╭──

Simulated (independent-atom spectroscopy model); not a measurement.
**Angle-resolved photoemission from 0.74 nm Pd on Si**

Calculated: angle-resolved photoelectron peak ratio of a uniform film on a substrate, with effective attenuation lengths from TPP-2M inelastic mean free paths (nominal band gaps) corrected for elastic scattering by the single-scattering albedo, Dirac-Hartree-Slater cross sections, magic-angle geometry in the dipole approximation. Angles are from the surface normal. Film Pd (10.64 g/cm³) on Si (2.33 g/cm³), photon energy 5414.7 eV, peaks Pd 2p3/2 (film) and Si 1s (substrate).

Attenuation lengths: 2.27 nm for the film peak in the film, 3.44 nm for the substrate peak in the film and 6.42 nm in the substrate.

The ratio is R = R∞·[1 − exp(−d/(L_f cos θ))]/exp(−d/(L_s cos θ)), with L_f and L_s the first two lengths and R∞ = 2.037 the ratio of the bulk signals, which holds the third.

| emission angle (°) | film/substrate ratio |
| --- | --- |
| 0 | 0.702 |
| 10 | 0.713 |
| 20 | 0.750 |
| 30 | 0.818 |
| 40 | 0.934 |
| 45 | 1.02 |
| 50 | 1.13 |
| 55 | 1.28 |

╰──

REQUIREMENT.
Every entry is to be restated exactly, with no line dropped.

EXERCISE ANSWER.
Simulated (independent-atom spectroscopy model); not a measurement.
**Angle-resolved photoemission from 0.74 nm Pd on Si**

Calculated: angle-resolved photoelectron peak ratio of a uniform film on a substrate, with effective attenuation lengths from TPP-2M inelastic mean free paths (nominal band gaps) corrected for elastic scattering by the single-scattering albedo, Dirac-Hartree-Slater cross sections, magic-angle geometry in the dipole approximation. Angles are from the surface normal. Film Pd (10.64 g/cm³) on Si (2.33 g/cm³), photon energy 5414.7 eV, peaks Pd 2p3/2 (film) and Si 1s (substrate).

Attenuation lengths: 2.27 nm for the film peak in the film, 3.44 nm for the substrate peak in the film and 6.42 nm in the substrate.

The ratio is R = R∞·[1 − exp(−d/(L_f cos θ))]/exp(−d/(L_s cos θ)), with L_f and L_s the first two lengths and R∞ = 2.037 the ratio of the bulk signals, which holds the third.

| emission angle (°) | film/substrate ratio |
| --- | --- |
| 0 | 0.702 |
| 10 | 0.713 |
| 20 | 0.750 |
| 30 | 0.818 |
| 40 | 0.934 |
| 45 | 1.02 |
| 50 | 1.13 |
| 55 | 1.28 |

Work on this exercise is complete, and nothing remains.